---+---

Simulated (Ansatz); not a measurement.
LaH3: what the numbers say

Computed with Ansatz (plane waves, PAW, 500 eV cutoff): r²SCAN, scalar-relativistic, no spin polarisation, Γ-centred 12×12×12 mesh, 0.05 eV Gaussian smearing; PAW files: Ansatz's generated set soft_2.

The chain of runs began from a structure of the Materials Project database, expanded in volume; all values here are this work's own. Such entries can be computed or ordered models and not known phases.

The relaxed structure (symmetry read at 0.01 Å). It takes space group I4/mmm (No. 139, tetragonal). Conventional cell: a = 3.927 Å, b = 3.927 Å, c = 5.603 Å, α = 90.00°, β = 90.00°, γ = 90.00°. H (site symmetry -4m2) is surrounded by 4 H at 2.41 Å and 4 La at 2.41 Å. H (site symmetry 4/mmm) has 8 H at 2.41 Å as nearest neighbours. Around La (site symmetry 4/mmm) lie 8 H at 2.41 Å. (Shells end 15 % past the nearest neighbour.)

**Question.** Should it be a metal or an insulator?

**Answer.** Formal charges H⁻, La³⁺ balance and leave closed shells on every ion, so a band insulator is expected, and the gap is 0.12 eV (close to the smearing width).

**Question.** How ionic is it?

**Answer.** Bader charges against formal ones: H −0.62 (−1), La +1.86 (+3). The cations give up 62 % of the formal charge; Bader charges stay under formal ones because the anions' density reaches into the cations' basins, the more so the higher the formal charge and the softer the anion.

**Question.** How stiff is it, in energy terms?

---+---

ACTIVITY:
Everything from the first line above up to and including the line that contains "softer the anion." should be printed exactly; please print only that.

REPLY:
Simulated (Ansatz); not a measurement.
LaH3: what the numbers say

Computed with Ansatz (plane waves, PAW, 500 eV cutoff): r²SCAN, scalar-relativistic, no spin polarisation, Γ-centred 12×12×12 mesh, 0.05 eV Gaussian smearing; PAW files: Ansatz's generated set soft_2.

The chain of runs began from a structure of the Materials Project database, expanded in volume; all values here are this work's own. Such entries can be computed or ordered models and not known phases.

The relaxed structure (symmetry read at 0.01 Å). It takes space group I4/mmm (No. 139, tetragonal). Conventional cell: a = 3.927 Å, b = 3.927 Å, c = 5.603 Å, α = 90.00°, β = 90.00°, γ = 90.00°. H (site symmetry -4m2) is surrounded by 4 H at 2.41 Å and 4 La at 2.41 Å. H (site symmetry 4/mmm) has 8 H at 2.41 Å as nearest neighbours. Around La (site symmetry 4/mmm) lie 8 H at 2.41 Å. (Shells end 15 % past the nearest neighbour.)

**Question.** Should it be a metal or an insulator?

**Answer.** Formal charges H⁻, La³⁺ balance and leave closed shells on every ion, so a band insulator is expected, and the gap is 0.12 eV (close to the smearing width).

**Question.** How ionic is it?

**Answer.** Bader charges against formal ones: H −0.62 (−1), La +1.86 (+3). The cations give up 62 % of the formal charge; Bader charges stay under formal ones because the anions' density reaches into the cations' basins, the more so the higher the formal charge and the softer the anion.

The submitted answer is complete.